_Excerpted data_
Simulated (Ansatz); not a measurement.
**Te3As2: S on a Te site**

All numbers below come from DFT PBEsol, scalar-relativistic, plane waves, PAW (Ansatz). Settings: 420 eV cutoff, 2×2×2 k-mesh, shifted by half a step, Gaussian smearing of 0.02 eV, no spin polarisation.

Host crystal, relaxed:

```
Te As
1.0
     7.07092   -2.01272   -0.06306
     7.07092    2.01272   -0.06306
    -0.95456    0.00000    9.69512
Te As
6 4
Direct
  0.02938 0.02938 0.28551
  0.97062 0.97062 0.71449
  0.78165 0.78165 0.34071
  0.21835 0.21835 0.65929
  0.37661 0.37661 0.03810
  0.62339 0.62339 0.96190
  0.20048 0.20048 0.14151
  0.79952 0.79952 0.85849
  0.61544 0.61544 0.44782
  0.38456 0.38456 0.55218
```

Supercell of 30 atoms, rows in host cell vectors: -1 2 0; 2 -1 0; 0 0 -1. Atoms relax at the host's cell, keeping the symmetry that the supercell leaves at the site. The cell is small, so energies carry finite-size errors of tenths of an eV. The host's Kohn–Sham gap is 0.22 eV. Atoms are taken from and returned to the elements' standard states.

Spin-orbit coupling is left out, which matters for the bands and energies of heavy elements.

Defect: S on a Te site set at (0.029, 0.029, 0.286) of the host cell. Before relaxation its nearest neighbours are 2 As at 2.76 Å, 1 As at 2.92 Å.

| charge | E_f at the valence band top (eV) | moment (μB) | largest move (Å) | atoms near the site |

_Exercise_
Every record above should be written out exactly.

_Task solution_
Simulated (Ansatz); not a measurement.
**Te3As2: S on a Te site**

All numbers below come from DFT PBEsol, scalar-relativistic, plane waves, PAW (Ansatz). Settings: 420 eV cutoff, 2×2×2 k-mesh, shifted by half a step, Gaussian smearing of 0.02 eV, no spin polarisation.

Host crystal, relaxed:

```
Te As
1.0
     7.07092   -2.01272   -0.06306
     7.07092    2.01272   -0.06306
    -0.95456    0.00000    9.69512
Te As
6 4
Direct
  0.02938 0.02938 0.28551
  0.97062 0.97062 0.71449
  0.78165 0.78165 0.34071
  0.21835 0.21835 0.65929
  0.37661 0.37661 0.03810
  0.62339 0.62339 0.96190
  0.20048 0.20048 0.14151
  0.79952 0.79952 0.85849
  0.61544 0.61544 0.44782
  0.38456 0.38456 0.55218
```

Supercell of 30 atoms, rows in host cell vectors: -1 2 0; 2 -1 0; 0 0 -1. Atoms relax at the host's cell, keeping the symmetry that the supercell leaves at the site. The cell is small, so energies carry finite-size errors of tenths of an eV. The host's Kohn–Sham gap is 0.22 eV. Atoms are taken from and returned to the elements' standard states.

Spin-orbit coupling is left out, which matters for the bands and energies of heavy elements.

Defect: S on a Te site set at (0.029, 0.029, 0.286) of the host cell. Before relaxation its nearest neighbours are 2 As at 2.76 Å, 1 As at 2.92 Å.

| charge | E_f at the valence band top (eV) | moment (μB) | largest move (Å) | atoms near the site |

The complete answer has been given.